ASSIGNMENT: Copy the listing below line for line, starting at its first line and ending with the line that has "## Step 1: Set-up" in it. Add nothing.

[Opening DATA RECORDS section]
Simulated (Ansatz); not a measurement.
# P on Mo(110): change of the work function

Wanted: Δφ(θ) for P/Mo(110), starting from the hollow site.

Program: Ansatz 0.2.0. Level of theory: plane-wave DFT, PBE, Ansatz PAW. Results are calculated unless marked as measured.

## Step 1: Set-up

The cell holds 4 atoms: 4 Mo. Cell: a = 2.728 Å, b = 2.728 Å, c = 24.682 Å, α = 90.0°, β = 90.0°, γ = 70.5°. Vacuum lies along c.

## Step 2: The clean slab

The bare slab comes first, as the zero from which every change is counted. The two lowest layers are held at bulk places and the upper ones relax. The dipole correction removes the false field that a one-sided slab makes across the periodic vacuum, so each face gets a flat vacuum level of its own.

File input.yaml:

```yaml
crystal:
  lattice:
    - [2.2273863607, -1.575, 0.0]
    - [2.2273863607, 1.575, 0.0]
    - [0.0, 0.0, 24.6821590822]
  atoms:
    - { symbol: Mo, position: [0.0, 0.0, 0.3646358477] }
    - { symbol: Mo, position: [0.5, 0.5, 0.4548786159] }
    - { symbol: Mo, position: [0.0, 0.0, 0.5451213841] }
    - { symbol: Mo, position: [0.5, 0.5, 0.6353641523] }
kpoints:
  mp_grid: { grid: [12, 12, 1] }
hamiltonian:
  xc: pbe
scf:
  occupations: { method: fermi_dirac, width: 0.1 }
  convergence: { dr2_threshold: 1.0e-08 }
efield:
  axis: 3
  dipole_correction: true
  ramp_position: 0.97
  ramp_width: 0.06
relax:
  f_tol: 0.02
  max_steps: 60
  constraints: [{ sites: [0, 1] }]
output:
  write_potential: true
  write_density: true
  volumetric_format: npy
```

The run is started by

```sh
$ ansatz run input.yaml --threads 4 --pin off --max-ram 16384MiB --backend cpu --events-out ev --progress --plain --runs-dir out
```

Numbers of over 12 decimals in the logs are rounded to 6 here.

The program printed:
[Closing DATA RECORDS section]

TASK RESULT:
Simulated (Ansatz); not a measurement.
# P on Mo(110): change of the work function

Wanted: Δφ(θ) for P/Mo(110), starting from the hollow site.

Program: Ansatz 0.2.0. Level of theory: plane-wave DFT, PBE, Ansatz PAW. Results are calculated unless marked as measured.

## Step 1: Set-up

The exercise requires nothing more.